## ACTIVITY
Word for word, return the lines from the start of the entries below through the line that has "Spin–orbit coupling is".

□ □ □ □

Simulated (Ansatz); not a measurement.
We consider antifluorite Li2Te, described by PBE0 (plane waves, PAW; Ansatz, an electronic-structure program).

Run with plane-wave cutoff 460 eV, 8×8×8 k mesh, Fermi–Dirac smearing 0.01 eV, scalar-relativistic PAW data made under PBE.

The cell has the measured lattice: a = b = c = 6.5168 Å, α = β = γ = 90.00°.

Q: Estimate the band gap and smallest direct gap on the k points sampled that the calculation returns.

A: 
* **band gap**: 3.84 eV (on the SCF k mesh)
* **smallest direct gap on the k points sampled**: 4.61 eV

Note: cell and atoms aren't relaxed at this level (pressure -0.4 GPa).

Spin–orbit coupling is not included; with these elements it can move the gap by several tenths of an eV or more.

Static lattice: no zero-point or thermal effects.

□ □ □ □

## ANSWER AREA
Simulated (Ansatz); not a measurement.
We consider antifluorite Li2Te, described by PBE0 (plane waves, PAW; Ansatz, an electronic-structure program).

Run with plane-wave cutoff 460 eV, 8×8×8 k mesh, Fermi–Dirac smearing 0.01 eV, scalar-relativistic PAW data made under PBE.

The cell has the measured lattice: a = b = c = 6.5168 Å, α = β = γ = 90.00°.

Q: Estimate the band gap and smallest direct gap on the k points sampled that the calculation returns.

A: 
* **band gap**: 3.84 eV (on the SCF k mesh)
* **smallest direct gap on the k points sampled**: 4.61 eV

Note: cell and atoms aren't relaxed at this level (pressure -0.4 GPa).

Spin–orbit coupling is not included; with these elements it can move the gap by several tenths of an eV or more.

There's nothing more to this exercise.